(Brief)
With both ends included, transcribe exactly the records below from their first line to the line that contains "Theory: Ansatz 0.2.0, DFT".

□ □ □ □

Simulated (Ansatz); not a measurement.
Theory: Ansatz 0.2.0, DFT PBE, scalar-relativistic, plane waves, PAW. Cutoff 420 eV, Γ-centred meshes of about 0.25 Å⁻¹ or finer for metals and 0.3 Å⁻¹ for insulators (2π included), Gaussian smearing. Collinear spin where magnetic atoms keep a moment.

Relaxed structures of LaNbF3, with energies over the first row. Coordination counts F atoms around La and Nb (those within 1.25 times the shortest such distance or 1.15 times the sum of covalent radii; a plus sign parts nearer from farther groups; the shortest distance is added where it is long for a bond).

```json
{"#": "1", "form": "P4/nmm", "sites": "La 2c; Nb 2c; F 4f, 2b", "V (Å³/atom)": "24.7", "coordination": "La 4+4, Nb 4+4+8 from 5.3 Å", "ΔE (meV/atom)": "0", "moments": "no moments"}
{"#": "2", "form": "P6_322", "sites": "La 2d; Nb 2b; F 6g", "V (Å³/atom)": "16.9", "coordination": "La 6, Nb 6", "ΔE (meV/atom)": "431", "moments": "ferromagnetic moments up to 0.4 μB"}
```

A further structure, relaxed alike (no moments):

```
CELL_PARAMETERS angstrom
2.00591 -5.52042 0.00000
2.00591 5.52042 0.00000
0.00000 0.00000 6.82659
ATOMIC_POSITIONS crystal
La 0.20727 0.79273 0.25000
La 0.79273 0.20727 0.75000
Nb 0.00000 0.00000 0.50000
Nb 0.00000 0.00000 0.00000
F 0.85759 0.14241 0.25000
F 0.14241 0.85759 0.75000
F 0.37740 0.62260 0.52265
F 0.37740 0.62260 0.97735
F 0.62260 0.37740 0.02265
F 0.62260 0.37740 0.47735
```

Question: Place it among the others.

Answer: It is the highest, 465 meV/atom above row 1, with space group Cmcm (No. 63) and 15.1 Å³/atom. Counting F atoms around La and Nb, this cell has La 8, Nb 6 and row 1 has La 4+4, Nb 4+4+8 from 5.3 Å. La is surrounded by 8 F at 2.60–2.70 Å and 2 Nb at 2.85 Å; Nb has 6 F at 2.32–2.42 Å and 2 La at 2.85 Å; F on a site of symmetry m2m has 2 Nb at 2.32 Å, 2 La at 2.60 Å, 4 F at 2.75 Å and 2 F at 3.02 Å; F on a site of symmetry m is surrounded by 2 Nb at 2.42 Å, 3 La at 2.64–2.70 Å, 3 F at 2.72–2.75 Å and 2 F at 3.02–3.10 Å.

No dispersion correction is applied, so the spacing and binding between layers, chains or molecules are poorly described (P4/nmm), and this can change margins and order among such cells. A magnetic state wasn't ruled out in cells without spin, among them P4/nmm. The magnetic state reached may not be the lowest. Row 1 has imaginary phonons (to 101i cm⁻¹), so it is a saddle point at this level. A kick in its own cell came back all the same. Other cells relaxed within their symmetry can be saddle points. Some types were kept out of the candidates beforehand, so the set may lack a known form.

□ □ □ □

(Your response)
Simulated (Ansatz); not a measurement.
Theory: Ansatz 0.2.0, DFT PBE, scalar-relativistic, plane waves, PAW. Cutoff 420 eV, Γ-centred meshes of about 0.25 Å⁻¹ or finer for metals and 0.3 Å⁻¹ for insulators (2π included), Gaussian smearing. Collinear spin where magnetic atoms keep a moment.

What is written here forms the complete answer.